Data extract ▸
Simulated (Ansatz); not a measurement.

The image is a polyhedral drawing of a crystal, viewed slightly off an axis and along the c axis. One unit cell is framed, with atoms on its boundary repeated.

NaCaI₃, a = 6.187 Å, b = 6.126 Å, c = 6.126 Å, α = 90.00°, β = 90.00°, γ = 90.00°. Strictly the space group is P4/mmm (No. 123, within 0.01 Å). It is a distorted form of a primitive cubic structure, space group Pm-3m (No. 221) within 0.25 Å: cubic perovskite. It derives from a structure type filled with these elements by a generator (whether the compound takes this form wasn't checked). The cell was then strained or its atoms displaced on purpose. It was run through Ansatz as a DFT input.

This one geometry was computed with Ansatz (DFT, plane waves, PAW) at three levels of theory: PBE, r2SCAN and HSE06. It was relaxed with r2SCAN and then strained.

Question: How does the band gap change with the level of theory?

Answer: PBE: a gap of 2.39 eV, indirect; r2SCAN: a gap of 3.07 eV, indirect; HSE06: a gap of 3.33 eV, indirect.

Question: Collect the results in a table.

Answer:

Activity ▸
The whole of the data is to be copied out word for word.

Written response ▸
Simulated (Ansatz); not a measurement.

The image is a polyhedral drawing of a crystal, viewed slightly off an axis and along the c axis. One unit cell is framed, with atoms on its boundary repeated.

NaCaI₃, a = 6.187 Å, b = 6.126 Å, c = 6.126 Å, α = 90.00°, β = 90.00°, γ = 90.00°. Strictly the space group is P4/mmm (No. 123, within 0.01 Å). It is a distorted form of a primitive cubic structure, space group Pm-3m (No. 221) within 0.25 Å: cubic perovskite. It derives from a structure type filled with these elements by a generator (whether the compound takes this form wasn't checked). The cell was then strained or its atoms displaced on purpose. It was run through Ansatz as a DFT input.

This one geometry was computed with Ansatz (DFT, plane waves, PAW) at three levels of theory: PBE, r2SCAN and HSE06. It was relaxed with r2SCAN and then strained.

Question: How does the band gap change with the level of theory?

Answer: PBE: a gap of 2.39 eV, indirect; r2SCAN: a gap of 3.07 eV, indirect; HSE06: a gap of 3.33 eV, indirect.

Question: Collect the results in a table.

Answer:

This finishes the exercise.